* EXERCISE:
Every line of the data below needs to be reproduced exactly.

┌─ RECORD SET

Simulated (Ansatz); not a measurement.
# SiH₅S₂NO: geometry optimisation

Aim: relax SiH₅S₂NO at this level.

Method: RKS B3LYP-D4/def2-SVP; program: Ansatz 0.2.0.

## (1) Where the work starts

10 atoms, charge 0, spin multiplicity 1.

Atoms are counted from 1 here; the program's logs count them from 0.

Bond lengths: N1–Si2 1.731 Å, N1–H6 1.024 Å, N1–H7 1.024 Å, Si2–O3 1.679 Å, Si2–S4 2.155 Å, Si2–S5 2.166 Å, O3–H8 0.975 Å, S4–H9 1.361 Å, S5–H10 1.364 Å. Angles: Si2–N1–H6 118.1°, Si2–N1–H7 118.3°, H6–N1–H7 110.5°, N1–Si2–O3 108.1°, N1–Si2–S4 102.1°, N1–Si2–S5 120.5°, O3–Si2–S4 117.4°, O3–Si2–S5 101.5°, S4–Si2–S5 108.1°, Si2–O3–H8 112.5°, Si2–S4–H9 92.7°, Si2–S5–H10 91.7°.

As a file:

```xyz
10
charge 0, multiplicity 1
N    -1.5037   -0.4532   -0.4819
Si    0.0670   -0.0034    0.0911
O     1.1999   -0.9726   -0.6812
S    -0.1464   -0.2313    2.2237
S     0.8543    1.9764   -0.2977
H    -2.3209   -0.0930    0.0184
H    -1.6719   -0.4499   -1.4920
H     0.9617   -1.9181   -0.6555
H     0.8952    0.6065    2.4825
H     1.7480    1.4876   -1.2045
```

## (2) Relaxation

└─

* WRITTEN REPLY:
Simulated (Ansatz); not a measurement.
# SiH₅S₂NO: geometry optimisation

Aim: relax SiH₅S₂NO at this level.

Method: RKS B3LYP-D4/def2-SVP; program: Ansatz 0.2.0.

## (1) Where the work starts

10 atoms, charge 0, spin multiplicity 1.

Atoms are counted from 1 here; the program's logs count them from 0.

Bond lengths: N1–Si2 1.731 Å, N1–H6 1.024 Å, N1–H7 1.024 Å, Si2–O3 1.679 Å, Si2–S4 2.155 Å, Si2–S5 2.166 Å, O3–H8 0.975 Å, S4–H9 1.361 Å, S5–H10 1.364 Å. Angles: Si2–N1–H6 118.1°, Si2–N1–H7 118.3°, H6–N1–H7 110.5°, N1–Si2–O3 108.1°, N1–Si2–S4 102.1°, N1–Si2–S5 120.5°, O3–Si2–S4 117.4°, O3–Si2–S5 101.5°, S4–Si2–S5 108.1°, Si2–O3–H8 112.5°, Si2–S4–H9 92.7°, Si2–S5–H10 91.7°.

As a file:

```xyz
10
charge 0, multiplicity 1
N    -1.5037   -0.4532   -0.4819
Si    0.0670   -0.0034    0.0911
O     1.1999   -0.9726   -0.6812
S    -0.1464   -0.2313    2.2237
S     0.8543    1.9764   -0.2977
H    -2.3209   -0.0930    0.0184
H    -1.6719   -0.4499   -1.4920
H     0.9617   -1.9181   -0.6555
H     0.8952    0.6065    2.4825
H     1.7480    1.4876   -1.2045
```

## (2) Relaxation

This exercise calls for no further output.